### Data for review
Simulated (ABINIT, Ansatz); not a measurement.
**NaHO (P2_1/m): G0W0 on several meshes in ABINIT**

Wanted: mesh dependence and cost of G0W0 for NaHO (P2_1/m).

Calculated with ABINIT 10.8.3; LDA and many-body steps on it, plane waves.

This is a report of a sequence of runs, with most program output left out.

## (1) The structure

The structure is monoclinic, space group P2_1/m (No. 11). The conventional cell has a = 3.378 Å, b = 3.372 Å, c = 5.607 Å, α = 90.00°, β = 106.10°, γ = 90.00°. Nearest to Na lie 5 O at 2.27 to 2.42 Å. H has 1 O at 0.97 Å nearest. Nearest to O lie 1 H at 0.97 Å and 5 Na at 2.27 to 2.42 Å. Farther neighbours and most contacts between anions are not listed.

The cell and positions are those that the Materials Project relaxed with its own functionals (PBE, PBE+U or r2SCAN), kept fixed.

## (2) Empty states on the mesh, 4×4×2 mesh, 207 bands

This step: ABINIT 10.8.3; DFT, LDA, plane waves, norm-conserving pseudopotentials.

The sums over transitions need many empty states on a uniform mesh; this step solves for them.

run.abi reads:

### Required action
Would you return each line of the material above, unchanged, from the first one through the line where "## (1) The structure" appears?

### Answer space
Simulated (ABINIT, Ansatz); not a measurement.
**NaHO (P2_1/m): G0W0 on several meshes in ABINIT**

Wanted: mesh dependence and cost of G0W0 for NaHO (P2_1/m).

Calculated with ABINIT 10.8.3; LDA and many-body steps on it, plane waves.

This is a report of a sequence of runs, with most program output left out.

## (1) The structure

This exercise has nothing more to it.